....

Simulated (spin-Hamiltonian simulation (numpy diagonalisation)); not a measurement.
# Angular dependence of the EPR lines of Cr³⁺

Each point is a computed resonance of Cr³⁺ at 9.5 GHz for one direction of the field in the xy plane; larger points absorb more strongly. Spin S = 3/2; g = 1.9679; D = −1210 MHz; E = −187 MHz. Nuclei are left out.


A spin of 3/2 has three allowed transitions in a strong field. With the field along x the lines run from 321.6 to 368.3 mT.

....

- [WORK REQUEST]: Here the job is to transcribe the lines from the first line of the data through the line containing "Each point is", inclusive, exactly and with nothing else.

- [WRITTEN REPLY]:
Simulated (spin-Hamiltonian simulation (numpy diagonalisation)); not a measurement.
# Angular dependence of the EPR lines of Cr³⁺

Each point is a computed resonance of Cr³⁺ at 9.5 GHz for one direction of the field in the xy plane; larger points absorb more strongly. Spin S = 3/2; g = 1.9679; D = −1210 MHz; E = −187 MHz. Nuclei are left out.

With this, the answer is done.